Task item: Starting with the first line and ending with the one that holds "This one command", retype the entries exactly.

Data excerpts:
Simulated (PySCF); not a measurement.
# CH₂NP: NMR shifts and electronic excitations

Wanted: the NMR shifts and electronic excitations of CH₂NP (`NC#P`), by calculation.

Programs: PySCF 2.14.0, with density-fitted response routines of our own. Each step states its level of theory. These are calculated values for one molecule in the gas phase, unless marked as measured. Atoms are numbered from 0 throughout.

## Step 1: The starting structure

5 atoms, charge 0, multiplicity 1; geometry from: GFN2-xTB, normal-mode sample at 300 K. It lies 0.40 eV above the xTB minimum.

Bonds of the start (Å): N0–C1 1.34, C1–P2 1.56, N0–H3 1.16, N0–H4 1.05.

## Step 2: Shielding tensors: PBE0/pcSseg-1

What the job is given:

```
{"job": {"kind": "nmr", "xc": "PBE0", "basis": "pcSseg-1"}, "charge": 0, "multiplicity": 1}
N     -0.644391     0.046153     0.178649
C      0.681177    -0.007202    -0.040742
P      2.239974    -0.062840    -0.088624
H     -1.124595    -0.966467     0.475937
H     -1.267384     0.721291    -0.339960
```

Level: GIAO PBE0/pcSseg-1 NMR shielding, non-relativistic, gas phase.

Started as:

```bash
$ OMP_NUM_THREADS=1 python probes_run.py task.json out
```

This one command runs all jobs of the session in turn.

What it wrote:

Response box:
Simulated (PySCF); not a measurement.
# CH₂NP: NMR shifts and electronic excitations

Wanted: the NMR shifts and electronic excitations of CH₂NP (`NC#P`), by calculation.

Programs: PySCF 2.14.0, with density-fitted response routines of our own. Each step states its level of theory. These are calculated values for one molecule in the gas phase, unless marked as measured. Atoms are numbered from 0 throughout.

## Step 1: The starting structure

5 atoms, charge 0, multiplicity 1; geometry from: GFN2-xTB, normal-mode sample at 300 K. It lies 0.40 eV above the xTB minimum.

Bonds of the start (Å): N0–C1 1.34, C1–P2 1.56, N0–H3 1.16, N0–H4 1.05.

## Step 2: Shielding tensors: PBE0/pcSseg-1

What the job is given:

```
{"job": {"kind": "nmr", "xc": "PBE0", "basis": "pcSseg-1"}, "charge": 0, "multiplicity": 1}
N     -0.644391     0.046153     0.178649
C      0.681177    -0.007202    -0.040742
P      2.239974    -0.062840    -0.088624
H     -1.124595    -0.966467     0.475937
H     -1.267384     0.721291    -0.339960
```

Level: GIAO PBE0/pcSseg-1 NMR shielding, non-relativistic, gas phase.

Started as:

```bash
$ OMP_NUM_THREADS=1 python probes_run.py task.json out
```

This one command runs all jobs of the session in turn.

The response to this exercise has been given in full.